### Data listing
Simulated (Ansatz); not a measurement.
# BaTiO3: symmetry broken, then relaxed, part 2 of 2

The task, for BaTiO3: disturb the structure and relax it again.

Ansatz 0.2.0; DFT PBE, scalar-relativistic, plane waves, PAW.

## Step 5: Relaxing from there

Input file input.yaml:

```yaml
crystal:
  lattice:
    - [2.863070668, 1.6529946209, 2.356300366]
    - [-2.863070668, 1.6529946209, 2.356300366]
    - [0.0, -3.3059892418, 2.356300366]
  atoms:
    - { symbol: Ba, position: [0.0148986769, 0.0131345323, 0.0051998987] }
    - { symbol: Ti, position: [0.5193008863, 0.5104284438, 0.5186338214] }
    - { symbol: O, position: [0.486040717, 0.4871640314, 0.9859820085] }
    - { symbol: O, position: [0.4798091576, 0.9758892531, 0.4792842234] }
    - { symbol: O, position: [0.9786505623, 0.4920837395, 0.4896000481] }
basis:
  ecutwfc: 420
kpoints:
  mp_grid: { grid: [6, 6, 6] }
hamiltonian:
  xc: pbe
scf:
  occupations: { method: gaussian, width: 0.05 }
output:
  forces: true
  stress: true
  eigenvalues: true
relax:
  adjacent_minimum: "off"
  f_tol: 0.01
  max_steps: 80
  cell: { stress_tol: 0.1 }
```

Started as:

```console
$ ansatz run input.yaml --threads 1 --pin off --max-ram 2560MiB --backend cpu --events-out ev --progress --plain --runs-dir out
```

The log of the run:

### Activity
Set down exactly the lines above that run from the start of the listing to the line with "## Step 5: Relaxing from there". Leave out every later line.

### Worked solution
Simulated (Ansatz); not a measurement.
# BaTiO3: symmetry broken, then relaxed, part 2 of 2

The task, for BaTiO3: disturb the structure and relax it again.

Ansatz 0.2.0; DFT PBE, scalar-relativistic, plane waves, PAW.

## Step 5: Relaxing from there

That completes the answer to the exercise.